[REQUIREMENT]
After reading the data, copy it out in full and exactly.

[DATA SHOWN]
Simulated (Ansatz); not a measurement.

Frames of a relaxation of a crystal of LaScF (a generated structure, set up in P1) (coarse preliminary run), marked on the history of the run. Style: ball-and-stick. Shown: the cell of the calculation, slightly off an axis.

[TASK SOLUTION]
Simulated (Ansatz); not a measurement.

Frames of a relaxation of a crystal of LaScF (a generated structure, set up in P1) (coarse preliminary run), marked on the history of the run. Style: ball-and-stick. Shown: the cell of the calculation, slightly off an axis.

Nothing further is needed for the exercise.